SUPPLIED INFORMATION
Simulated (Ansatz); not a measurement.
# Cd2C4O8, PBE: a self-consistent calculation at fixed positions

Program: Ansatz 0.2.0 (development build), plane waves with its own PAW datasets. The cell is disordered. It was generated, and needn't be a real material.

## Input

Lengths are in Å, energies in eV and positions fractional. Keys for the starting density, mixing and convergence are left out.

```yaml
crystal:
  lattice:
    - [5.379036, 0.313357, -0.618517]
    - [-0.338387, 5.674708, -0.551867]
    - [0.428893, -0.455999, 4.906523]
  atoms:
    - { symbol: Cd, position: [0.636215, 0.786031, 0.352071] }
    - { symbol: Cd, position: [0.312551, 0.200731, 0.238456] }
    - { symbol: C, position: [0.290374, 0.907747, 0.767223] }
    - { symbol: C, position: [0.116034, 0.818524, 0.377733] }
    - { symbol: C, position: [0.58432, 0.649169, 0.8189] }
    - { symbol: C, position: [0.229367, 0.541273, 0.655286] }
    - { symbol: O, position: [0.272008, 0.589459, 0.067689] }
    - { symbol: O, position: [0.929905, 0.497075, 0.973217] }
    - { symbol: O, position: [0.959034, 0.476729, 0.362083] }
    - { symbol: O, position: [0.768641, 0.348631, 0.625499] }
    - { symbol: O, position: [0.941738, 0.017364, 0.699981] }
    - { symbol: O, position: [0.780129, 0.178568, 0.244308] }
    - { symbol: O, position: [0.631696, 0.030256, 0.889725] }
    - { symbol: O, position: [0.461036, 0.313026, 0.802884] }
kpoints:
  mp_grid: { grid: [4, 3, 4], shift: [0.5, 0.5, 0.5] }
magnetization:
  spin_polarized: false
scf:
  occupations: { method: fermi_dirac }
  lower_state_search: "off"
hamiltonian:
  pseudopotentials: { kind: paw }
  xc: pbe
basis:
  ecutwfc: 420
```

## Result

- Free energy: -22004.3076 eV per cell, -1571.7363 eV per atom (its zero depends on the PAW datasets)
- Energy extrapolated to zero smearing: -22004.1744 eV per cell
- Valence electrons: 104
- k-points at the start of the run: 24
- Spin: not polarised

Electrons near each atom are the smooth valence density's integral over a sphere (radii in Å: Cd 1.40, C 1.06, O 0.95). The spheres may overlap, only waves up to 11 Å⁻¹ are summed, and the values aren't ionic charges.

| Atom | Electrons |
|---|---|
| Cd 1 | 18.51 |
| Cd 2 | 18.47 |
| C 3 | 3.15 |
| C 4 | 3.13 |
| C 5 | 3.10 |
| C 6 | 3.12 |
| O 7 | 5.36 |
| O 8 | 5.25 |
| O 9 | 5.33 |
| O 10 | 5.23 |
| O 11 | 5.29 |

WORK INSTRUCTION
Please make an exact copy of the lines above from the line with "- k-points at the start of the run: 24" through the line with "10 | 5.23 |", both ends included.

TASK ANSWER
- k-points at the start of the run: 24
- Spin: not polarised

Electrons near each atom are the smooth valence density's integral over a sphere (radii in Å: Cd 1.40, C 1.06, O 0.95). The spheres may overlap, only waves up to 11 Å⁻¹ are summed, and the values aren't ionic charges.

| Atom | Electrons |
|---|---|
| Cd 1 | 18.51 |
| Cd 2 | 18.47 |
| C 3 | 3.15 |
| C 4 | 3.13 |
| C 5 | 3.10 |
| C 6 | 3.12 |
| O 7 | 5.36 |
| O 8 | 5.25 |
| O 9 | 5.33 |
| O 10 | 5.23 |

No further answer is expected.